**Work instruction:**
Starting at the line that has "(1) Which contacts" and stopping after the line that has "(2) Which side", reproduce the listing below exactly; omit everything else.

*** Opening of The data ***

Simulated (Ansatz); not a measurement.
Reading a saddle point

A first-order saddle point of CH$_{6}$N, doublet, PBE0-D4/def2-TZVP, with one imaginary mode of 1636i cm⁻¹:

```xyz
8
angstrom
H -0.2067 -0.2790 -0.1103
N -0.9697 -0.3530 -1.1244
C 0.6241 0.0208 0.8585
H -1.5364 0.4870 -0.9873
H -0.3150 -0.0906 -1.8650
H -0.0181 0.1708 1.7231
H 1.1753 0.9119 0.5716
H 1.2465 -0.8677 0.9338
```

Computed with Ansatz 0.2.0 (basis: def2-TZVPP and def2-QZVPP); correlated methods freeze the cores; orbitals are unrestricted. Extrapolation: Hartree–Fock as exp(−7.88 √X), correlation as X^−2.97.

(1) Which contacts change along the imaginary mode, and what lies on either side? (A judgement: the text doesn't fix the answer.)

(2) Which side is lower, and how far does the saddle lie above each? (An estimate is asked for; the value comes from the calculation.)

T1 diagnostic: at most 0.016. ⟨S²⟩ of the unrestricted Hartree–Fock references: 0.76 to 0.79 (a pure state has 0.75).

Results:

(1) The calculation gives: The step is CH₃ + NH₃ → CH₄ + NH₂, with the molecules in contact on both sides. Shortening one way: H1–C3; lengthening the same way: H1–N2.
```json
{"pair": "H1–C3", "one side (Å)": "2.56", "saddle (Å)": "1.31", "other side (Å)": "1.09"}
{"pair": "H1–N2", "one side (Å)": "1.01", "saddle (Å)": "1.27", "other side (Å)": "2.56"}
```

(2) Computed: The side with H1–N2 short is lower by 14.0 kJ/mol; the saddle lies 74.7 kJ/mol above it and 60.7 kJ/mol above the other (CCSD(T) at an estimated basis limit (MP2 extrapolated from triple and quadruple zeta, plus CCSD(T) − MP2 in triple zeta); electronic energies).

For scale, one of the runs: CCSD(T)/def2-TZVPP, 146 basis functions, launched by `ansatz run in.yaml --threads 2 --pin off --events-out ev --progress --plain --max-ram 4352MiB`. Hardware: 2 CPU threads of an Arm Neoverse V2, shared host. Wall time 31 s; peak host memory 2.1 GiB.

*** Close of The data ***

**Answer space:**
(1) Which contacts change along the imaginary mode, and what lies on either side? (A judgement: the text doesn't fix the answer.)

(2) Which side is lower, and how far does the saddle lie above each? (An estimate is asked for; the value comes from the calculation.)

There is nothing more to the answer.